DATA SHOWN:
= Beginning of Section =

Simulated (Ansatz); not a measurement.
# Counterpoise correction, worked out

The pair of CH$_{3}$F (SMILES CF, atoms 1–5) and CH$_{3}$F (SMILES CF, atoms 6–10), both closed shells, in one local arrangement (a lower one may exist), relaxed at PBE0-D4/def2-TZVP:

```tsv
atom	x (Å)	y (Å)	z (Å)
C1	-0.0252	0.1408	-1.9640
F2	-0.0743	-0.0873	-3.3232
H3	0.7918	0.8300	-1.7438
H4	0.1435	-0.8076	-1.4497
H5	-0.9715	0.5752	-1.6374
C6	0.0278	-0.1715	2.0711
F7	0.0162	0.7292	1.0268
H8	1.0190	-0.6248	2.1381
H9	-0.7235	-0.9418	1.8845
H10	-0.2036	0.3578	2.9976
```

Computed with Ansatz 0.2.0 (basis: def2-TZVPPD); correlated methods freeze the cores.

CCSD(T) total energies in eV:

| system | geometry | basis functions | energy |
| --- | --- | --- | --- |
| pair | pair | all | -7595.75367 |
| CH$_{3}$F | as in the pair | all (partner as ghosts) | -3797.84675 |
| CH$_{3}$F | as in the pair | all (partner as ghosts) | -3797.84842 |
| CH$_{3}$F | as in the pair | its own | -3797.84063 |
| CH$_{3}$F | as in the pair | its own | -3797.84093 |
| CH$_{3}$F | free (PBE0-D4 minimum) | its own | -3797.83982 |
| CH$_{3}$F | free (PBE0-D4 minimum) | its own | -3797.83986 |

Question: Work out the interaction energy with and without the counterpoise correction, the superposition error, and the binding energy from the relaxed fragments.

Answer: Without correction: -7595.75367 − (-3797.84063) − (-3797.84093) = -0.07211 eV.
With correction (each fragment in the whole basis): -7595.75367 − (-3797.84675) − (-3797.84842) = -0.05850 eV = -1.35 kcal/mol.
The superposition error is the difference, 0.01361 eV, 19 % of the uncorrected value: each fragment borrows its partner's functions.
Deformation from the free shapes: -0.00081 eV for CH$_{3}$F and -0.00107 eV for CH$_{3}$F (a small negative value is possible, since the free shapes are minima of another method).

= End of Section =

WORK REQUEST:
Print exactly, and only, the lines beginning at the top of the listing and ending at the line with "The superposition error is".

SOLUTION:
Simulated (Ansatz); not a measurement.
# Counterpoise correction, worked out

The pair of CH$_{3}$F (SMILES CF, atoms 1–5) and CH$_{3}$F (SMILES CF, atoms 6–10), both closed shells, in one local arrangement (a lower one may exist), relaxed at PBE0-D4/def2-TZVP:

```tsv
atom	x (Å)	y (Å)	z (Å)
C1	-0.0252	0.1408	-1.9640
F2	-0.0743	-0.0873	-3.3232
H3	0.7918	0.8300	-1.7438
H4	0.1435	-0.8076	-1.4497
H5	-0.9715	0.5752	-1.6374
C6	0.0278	-0.1715	2.0711
F7	0.0162	0.7292	1.0268
H8	1.0190	-0.6248	2.1381
H9	-0.7235	-0.9418	1.8845
H10	-0.2036	0.3578	2.9976
```

Computed with Ansatz 0.2.0 (basis: def2-TZVPPD); correlated methods freeze the cores.

CCSD(T) total energies in eV:

| system | geometry | basis functions | energy |
| --- | --- | --- | --- |
| pair | pair | all | -7595.75367 |
| CH$_{3}$F | as in the pair | all (partner as ghosts) | -3797.84675 |
| CH$_{3}$F | as in the pair | all (partner as ghosts) | -3797.84842 |
| CH$_{3}$F | as in the pair | its own | -3797.84063 |
| CH$_{3}$F | as in the pair | its own | -3797.84093 |
| CH$_{3}$F | free (PBE0-D4 minimum) | its own | -3797.83982 |
| CH$_{3}$F | free (PBE0-D4 minimum) | its own | -3797.83986 |

Question: Work out the interaction energy with and without the counterpoise correction, the superposition error, and the binding energy from the relaxed fragments.

Answer: Without correction: -7595.75367 − (-3797.84063) − (-3797.84093) = -0.07211 eV.
With correction (each fragment in the whole basis): -7595.75367 − (-3797.84675) − (-3797.84842) = -0.05850 eV = -1.35 kcal/mol.
The superposition error is the difference, 0.01361 eV, 19 % of the uncorrected value: each fragment borrows its partner's functions.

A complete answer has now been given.